═════ Data extracts ═════
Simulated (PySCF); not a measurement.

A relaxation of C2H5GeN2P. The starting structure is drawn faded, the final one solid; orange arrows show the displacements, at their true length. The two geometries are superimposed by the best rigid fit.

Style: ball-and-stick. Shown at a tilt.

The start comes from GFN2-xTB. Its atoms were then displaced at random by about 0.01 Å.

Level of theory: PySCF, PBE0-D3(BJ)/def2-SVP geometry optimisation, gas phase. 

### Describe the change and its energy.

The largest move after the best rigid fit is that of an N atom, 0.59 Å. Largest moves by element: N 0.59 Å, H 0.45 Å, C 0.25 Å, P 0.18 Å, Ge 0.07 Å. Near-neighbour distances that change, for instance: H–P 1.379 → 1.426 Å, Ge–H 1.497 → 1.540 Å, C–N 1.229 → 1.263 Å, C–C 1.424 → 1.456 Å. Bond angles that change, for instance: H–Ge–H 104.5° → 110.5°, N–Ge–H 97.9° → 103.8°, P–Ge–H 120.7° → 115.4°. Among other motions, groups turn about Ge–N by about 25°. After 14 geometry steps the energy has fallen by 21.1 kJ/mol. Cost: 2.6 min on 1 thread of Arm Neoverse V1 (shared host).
═════

**Assignment:** Retype the material in full. Keep every character as it is.

**Response area:**
Simulated (PySCF); not a measurement.

A relaxation of C2H5GeN2P. The starting structure is drawn faded, the final one solid; orange arrows show the displacements, at their true length. The two geometries are superimposed by the best rigid fit.

Style: ball-and-stick. Shown at a tilt.

The start comes from GFN2-xTB. Its atoms were then displaced at random by about 0.01 Å.

Level of theory: PySCF, PBE0-D3(BJ)/def2-SVP geometry optimisation, gas phase. 

### Describe the change and its energy.

The largest move after the best rigid fit is that of an N atom, 0.59 Å. Largest moves by element: N 0.59 Å, H 0.45 Å, C 0.25 Å, P 0.18 Å, Ge 0.07 Å. Near-neighbour distances that change, for instance: H–P 1.379 → 1.426 Å, Ge–H 1.497 → 1.540 Å, C–N 1.229 → 1.263 Å, C–C 1.424 → 1.456 Å. Bond angles that change, for instance: H–Ge–H 104.5° → 110.5°, N–Ge–H 97.9° → 103.8°, P–Ge–H 120.7° → 115.4°. Among other motions, groups turn about Ge–N by about 25°. After 14 geometry steps the energy has fallen by 21.1 kJ/mol. Cost: 2.6 min on 1 thread of Arm Neoverse V1 (shared host).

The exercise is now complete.